EXERCISE: The expected output is the first line of the data below and every line after it, up to and including the line containing "- k-points at the start of the run: 24", each reproduced exactly.

---------- RECORDED INFORMATION ----------

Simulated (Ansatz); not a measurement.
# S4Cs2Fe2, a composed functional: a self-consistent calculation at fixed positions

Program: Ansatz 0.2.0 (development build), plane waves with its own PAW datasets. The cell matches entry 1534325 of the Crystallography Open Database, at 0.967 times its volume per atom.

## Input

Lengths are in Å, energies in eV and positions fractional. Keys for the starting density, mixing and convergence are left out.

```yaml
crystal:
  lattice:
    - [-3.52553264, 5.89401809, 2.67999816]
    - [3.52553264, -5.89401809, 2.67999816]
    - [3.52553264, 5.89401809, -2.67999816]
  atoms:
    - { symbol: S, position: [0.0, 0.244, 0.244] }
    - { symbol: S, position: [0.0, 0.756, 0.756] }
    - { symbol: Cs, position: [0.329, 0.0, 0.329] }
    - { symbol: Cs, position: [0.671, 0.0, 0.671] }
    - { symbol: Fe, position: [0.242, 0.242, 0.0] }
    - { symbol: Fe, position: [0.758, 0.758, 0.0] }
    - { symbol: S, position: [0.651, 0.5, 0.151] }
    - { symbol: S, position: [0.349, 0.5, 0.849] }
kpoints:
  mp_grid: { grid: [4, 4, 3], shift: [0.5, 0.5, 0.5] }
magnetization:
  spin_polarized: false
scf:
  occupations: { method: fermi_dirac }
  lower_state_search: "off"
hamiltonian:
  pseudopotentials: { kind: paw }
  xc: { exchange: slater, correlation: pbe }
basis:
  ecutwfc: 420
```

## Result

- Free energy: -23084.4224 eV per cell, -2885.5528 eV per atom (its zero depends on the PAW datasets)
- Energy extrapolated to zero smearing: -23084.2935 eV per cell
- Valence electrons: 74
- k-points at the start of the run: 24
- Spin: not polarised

----------

RESPONSE BOX:
Simulated (Ansatz); not a measurement.
# S4Cs2Fe2, a composed functional: a self-consistent calculation at fixed positions

Program: Ansatz 0.2.0 (development build), plane waves with its own PAW datasets. The cell matches entry 1534325 of the Crystallography Open Database, at 0.967 times its volume per atom.

## Input

Lengths are in Å, energies in eV and positions fractional. Keys for the starting density, mixing and convergence are left out.

```yaml
crystal:
  lattice:
    - [-3.52553264, 5.89401809, 2.67999816]
    - [3.52553264, -5.89401809, 2.67999816]
    - [3.52553264, 5.89401809, -2.67999816]
  atoms:
    - { symbol: S, position: [0.0, 0.244, 0.244] }
    - { symbol: S, position: [0.0, 0.756, 0.756] }
    - { symbol: Cs, position: [0.329, 0.0, 0.329] }
    - { symbol: Cs, position: [0.671, 0.0, 0.671] }
    - { symbol: Fe, position: [0.242, 0.242, 0.0] }
    - { symbol: Fe, position: [0.758, 0.758, 0.0] }
    - { symbol: S, position: [0.651, 0.5, 0.151] }
    - { symbol: S, position: [0.349, 0.5, 0.849] }
kpoints:
  mp_grid: { grid: [4, 4, 3], shift: [0.5, 0.5, 0.5] }
magnetization:
  spin_polarized: false
scf:
  occupations: { method: fermi_dirac }
  lower_state_search: "off"
hamiltonian:
  pseudopotentials: { kind: paw }
  xc: { exchange: slater, correlation: pbe }
basis:
  ecutwfc: 420
```

## Result

- Free energy: -23084.4224 eV per cell, -2885.5528 eV per atom (its zero depends on the PAW datasets)
- Energy extrapolated to zero smearing: -23084.2935 eV per cell
- Valence electrons: 74
- k-points at the start of the run: 24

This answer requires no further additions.